Exercise: Word for word, restate the entries below from their first line through the line that contains "## (2) The field without a hole".

Given information:
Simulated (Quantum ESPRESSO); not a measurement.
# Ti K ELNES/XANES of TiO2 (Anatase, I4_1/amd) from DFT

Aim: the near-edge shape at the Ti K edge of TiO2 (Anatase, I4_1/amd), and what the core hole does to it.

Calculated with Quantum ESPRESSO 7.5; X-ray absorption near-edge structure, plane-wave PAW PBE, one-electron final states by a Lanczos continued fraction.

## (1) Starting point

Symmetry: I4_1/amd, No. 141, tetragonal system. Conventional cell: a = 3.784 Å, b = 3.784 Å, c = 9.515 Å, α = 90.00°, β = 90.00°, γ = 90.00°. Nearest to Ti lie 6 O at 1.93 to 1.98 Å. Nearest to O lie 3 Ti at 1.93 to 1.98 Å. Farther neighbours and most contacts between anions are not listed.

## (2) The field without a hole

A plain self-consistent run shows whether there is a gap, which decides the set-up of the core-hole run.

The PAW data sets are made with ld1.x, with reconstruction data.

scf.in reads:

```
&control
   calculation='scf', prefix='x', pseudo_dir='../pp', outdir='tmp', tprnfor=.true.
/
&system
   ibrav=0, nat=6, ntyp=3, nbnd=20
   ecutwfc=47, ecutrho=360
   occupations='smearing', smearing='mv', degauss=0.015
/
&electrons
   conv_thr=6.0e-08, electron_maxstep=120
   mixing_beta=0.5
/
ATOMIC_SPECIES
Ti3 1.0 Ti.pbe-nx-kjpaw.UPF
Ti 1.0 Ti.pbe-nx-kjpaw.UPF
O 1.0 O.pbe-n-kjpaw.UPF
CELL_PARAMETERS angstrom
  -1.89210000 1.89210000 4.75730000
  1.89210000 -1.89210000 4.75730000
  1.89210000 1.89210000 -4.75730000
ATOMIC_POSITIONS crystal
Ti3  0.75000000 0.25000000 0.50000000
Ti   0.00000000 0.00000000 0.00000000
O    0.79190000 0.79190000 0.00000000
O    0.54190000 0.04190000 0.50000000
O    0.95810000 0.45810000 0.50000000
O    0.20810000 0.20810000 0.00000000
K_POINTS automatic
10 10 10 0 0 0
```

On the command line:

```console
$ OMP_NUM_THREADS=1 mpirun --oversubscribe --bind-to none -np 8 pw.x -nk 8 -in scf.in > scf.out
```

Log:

Problem solution:
Simulated (Quantum ESPRESSO); not a measurement.
# Ti K ELNES/XANES of TiO2 (Anatase, I4_1/amd) from DFT

Aim: the near-edge shape at the Ti K edge of TiO2 (Anatase, I4_1/amd), and what the core hole does to it.

Calculated with Quantum ESPRESSO 7.5; X-ray absorption near-edge structure, plane-wave PAW PBE, one-electron final states by a Lanczos continued fraction.

## (1) Starting point

Symmetry: I4_1/amd, No. 141, tetragonal system. Conventional cell: a = 3.784 Å, b = 3.784 Å, c = 9.515 Å, α = 90.00°, β = 90.00°, γ = 90.00°. Nearest to Ti lie 6 O at 1.93 to 1.98 Å. Nearest to O lie 3 Ti at 1.93 to 1.98 Å. Farther neighbours and most contacts between anions are not listed.

## (2) The field without a hole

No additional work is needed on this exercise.